* Dataset extract:
--------------------------------------------------

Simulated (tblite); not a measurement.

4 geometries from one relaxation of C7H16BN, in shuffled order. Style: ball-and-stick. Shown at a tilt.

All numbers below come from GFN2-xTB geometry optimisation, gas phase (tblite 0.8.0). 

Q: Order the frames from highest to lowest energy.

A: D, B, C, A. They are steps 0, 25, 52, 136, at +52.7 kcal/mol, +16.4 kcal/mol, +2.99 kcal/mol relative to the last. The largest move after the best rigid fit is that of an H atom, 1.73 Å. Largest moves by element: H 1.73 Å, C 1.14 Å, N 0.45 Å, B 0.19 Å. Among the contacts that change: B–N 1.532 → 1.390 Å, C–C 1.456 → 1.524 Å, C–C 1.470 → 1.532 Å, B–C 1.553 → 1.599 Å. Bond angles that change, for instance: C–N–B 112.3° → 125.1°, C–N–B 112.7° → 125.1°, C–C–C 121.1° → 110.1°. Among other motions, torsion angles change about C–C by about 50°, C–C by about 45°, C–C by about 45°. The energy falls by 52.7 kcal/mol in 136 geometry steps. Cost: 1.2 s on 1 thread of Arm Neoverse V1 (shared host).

--------------------------------------------------

Give back exactly the lines above, from the line containing "4 geometries from" through the line containing "Q: Order the", with both end lines and nothing more.

* Problem solution:
4 geometries from one relaxation of C7H16BN, in shuffled order. Style: ball-and-stick. Shown at a tilt.

All numbers below come from GFN2-xTB geometry optimisation, gas phase (tblite 0.8.0). 

Q: Order the frames from highest to lowest energy.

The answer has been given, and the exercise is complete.